Action item - For the material below, return exactly the lines starting at the one holding "Starting geometry of" and ending at the one holding "Q: What follows", counting both as part of the range.

━━━━━ Input data
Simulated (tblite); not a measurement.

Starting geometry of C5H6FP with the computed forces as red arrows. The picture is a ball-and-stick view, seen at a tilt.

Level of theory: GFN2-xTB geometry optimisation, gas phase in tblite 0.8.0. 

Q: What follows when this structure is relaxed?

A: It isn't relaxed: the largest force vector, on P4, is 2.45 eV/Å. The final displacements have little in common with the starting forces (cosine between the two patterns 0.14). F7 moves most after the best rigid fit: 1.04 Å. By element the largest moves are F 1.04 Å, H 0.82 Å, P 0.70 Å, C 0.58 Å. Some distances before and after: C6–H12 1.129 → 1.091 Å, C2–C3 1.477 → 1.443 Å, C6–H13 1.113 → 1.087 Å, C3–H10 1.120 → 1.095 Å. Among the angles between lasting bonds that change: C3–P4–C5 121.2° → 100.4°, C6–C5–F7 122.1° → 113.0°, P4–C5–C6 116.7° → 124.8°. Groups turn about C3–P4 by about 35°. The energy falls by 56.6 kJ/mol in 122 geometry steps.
━━━━━━━━━━

Exercise solution -
Starting geometry of C5H6FP with the computed forces as red arrows. The picture is a ball-and-stick view, seen at a tilt.

Level of theory: GFN2-xTB geometry optimisation, gas phase in tblite 0.8.0. 

Q: What follows when this structure is relaxed?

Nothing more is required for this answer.